── DATASET EXTRACT ──
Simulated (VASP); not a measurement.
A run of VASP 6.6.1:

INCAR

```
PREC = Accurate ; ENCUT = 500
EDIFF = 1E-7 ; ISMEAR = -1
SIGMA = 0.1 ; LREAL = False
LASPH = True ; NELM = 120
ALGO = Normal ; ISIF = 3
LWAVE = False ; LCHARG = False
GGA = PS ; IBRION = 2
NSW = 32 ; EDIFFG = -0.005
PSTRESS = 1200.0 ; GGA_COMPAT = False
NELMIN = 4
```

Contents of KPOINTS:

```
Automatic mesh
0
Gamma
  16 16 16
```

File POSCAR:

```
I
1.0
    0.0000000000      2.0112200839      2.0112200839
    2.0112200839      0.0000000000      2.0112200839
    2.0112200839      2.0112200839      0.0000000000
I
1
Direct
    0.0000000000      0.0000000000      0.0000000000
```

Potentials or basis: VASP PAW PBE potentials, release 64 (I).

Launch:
───

BRIEF: Every record in the listing above should be reproduced exactly.

EXERCISE SOLUTION:
Simulated (VASP); not a measurement.
A run of VASP 6.6.1:

INCAR

```
PREC = Accurate ; ENCUT = 500
EDIFF = 1E-7 ; ISMEAR = -1
SIGMA = 0.1 ; LREAL = False
LASPH = True ; NELM = 120
ALGO = Normal ; ISIF = 3
LWAVE = False ; LCHARG = False
GGA = PS ; IBRION = 2
NSW = 32 ; EDIFFG = -0.005
PSTRESS = 1200.0 ; GGA_COMPAT = False
NELMIN = 4
```

Contents of KPOINTS:

```
Automatic mesh
0
Gamma
  16 16 16
```

File POSCAR:

```
I
1.0
    0.0000000000      2.0112200839      2.0112200839
    2.0112200839      0.0000000000      2.0112200839
    2.0112200839      2.0112200839      0.0000000000
I
1
Direct
    0.0000000000      0.0000000000      0.0000000000
```

Potentials or basis: VASP PAW PBE potentials, release 64 (I).

Launch:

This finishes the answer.